# [Required action]
Would you print the records below without changing anything?

----------------

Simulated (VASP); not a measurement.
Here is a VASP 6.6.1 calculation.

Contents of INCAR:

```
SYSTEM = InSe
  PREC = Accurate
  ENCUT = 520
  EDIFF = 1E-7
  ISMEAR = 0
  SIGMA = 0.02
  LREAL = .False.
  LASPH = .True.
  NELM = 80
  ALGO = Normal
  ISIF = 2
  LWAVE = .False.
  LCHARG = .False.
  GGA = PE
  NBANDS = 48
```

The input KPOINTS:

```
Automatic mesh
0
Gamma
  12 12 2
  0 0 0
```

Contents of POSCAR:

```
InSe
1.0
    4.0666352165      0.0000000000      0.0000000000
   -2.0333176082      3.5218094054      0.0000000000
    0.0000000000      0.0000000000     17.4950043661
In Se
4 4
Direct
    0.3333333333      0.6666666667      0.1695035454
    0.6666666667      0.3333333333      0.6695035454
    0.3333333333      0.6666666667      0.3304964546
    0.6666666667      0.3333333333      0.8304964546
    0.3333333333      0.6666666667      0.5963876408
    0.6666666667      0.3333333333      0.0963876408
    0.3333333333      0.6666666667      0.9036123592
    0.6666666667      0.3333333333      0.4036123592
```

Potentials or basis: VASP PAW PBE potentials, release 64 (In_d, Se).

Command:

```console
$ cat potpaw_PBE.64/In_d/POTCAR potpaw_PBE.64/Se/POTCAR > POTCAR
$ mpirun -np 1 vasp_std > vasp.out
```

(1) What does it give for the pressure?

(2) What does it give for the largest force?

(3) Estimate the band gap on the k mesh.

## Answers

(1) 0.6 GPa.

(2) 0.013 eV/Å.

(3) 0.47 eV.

----------------

# [Task result]
Simulated (VASP); not a measurement.
Here is a VASP 6.6.1 calculation.

Contents of INCAR:

```
SYSTEM = InSe
  PREC = Accurate
  ENCUT = 520
  EDIFF = 1E-7
  ISMEAR = 0
  SIGMA = 0.02
  LREAL = .False.
  LASPH = .True.
  NELM = 80
  ALGO = Normal
  ISIF = 2
  LWAVE = .False.
  LCHARG = .False.
  GGA = PE
  NBANDS = 48
```

The input KPOINTS:

```
Automatic mesh
0
Gamma
  12 12 2
  0 0 0
```

Contents of POSCAR:

```
InSe
1.0
    4.0666352165      0.0000000000      0.0000000000
   -2.0333176082      3.5218094054      0.0000000000
    0.0000000000      0.0000000000     17.4950043661
In Se
4 4
Direct
    0.3333333333      0.6666666667      0.1695035454
    0.6666666667      0.3333333333      0.6695035454
    0.3333333333      0.6666666667      0.3304964546
    0.6666666667      0.3333333333      0.8304964546
    0.3333333333      0.6666666667      0.5963876408
    0.6666666667      0.3333333333      0.0963876408
    0.3333333333      0.6666666667      0.9036123592
    0.6666666667      0.3333333333      0.4036123592
```

Potentials or basis: VASP PAW PBE potentials, release 64 (In_d, Se).

Command:

```console
$ cat potpaw_PBE.64/In_d/POTCAR potpaw_PBE.64/Se/POTCAR > POTCAR
$ mpirun -np 1 vasp_std > vasp.out
```

(1) What does it give for the pressure?

(2) What does it give for the largest force?

(3) Estimate the band gap on the k mesh.

## Answers

(1) 0.6 GPa.

(2) 0.013 eV/Å.

(3) 0.47 eV.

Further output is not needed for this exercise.